BRIEF
Write out all of the entries exactly as given.

======== GIVEN ENTRIES ========

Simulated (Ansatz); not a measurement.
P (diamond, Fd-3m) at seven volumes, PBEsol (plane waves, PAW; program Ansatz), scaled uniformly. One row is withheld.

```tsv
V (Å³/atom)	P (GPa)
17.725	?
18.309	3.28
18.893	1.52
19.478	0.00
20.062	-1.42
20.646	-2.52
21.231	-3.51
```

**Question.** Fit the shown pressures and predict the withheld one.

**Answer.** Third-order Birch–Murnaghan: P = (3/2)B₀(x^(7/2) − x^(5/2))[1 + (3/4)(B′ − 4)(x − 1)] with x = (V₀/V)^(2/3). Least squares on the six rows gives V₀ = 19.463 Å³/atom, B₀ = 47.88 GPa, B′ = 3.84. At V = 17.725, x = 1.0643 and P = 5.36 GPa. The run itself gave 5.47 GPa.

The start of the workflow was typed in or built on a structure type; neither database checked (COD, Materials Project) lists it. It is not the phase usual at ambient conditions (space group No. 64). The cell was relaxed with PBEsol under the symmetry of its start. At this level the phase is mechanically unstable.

========

WRITTEN REPLY
Simulated (Ansatz); not a measurement.
P (diamond, Fd-3m) at seven volumes, PBEsol (plane waves, PAW; program Ansatz), scaled uniformly. One row is withheld.

```tsv
V (Å³/atom)	P (GPa)
17.725	?
18.309	3.28
18.893	1.52
19.478	0.00
20.062	-1.42
20.646	-2.52
21.231	-3.51
```

**Question.** Fit the shown pressures and predict the withheld one.

**Answer.** Third-order Birch–Murnaghan: P = (3/2)B₀(x^(7/2) − x^(5/2))[1 + (3/4)(B′ − 4)(x − 1)] with x = (V₀/V)^(2/3). Least squares on the six rows gives V₀ = 19.463 Å³/atom, B₀ = 47.88 GPa, B′ = 3.84. At V = 17.725, x = 1.0643 and P = 5.36 GPa. The run itself gave 5.47 GPa.

The start of the workflow was typed in or built on a structure type; neither database checked (COD, Materials Project) lists it. It is not the phase usual at ambient conditions (space group No. 64). The cell was relaxed with PBEsol under the symmetry of its start. At this level the phase is mechanically unstable.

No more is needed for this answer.